*Records supplied*.
********
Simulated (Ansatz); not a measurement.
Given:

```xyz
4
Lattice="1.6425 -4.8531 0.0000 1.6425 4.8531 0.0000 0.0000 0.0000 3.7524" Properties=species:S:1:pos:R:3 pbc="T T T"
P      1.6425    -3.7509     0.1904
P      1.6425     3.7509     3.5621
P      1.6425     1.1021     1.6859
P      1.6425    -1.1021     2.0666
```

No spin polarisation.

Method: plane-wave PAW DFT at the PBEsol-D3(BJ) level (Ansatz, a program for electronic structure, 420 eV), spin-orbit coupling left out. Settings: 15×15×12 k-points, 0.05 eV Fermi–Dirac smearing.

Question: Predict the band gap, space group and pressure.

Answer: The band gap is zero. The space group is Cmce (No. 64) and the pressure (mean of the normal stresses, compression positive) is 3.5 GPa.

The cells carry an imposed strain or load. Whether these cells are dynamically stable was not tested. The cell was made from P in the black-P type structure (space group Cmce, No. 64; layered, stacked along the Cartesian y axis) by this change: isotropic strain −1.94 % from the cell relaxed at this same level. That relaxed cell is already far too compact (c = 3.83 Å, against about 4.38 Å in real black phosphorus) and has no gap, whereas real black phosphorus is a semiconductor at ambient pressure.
********

*Requirement*. Set the entries down again exactly, beginning with their first line and ending with the line that contains "Answer: The band"; omit all other lines.

*Your response*.
Simulated (Ansatz); not a measurement.
Given:

```xyz
4
Lattice="1.6425 -4.8531 0.0000 1.6425 4.8531 0.0000 0.0000 0.0000 3.7524" Properties=species:S:1:pos:R:3 pbc="T T T"
P      1.6425    -3.7509     0.1904
P      1.6425     3.7509     3.5621
P      1.6425     1.1021     1.6859
P      1.6425    -1.1021     2.0666
```

No spin polarisation.

Method: plane-wave PAW DFT at the PBEsol-D3(BJ) level (Ansatz, a program for electronic structure, 420 eV), spin-orbit coupling left out. Settings: 15×15×12 k-points, 0.05 eV Fermi–Dirac smearing.

Question: Predict the band gap, space group and pressure.

Answer: The band gap is zero. The space group is Cmce (No. 64) and the pressure (mean of the normal stresses, compression positive) is 3.5 GPa.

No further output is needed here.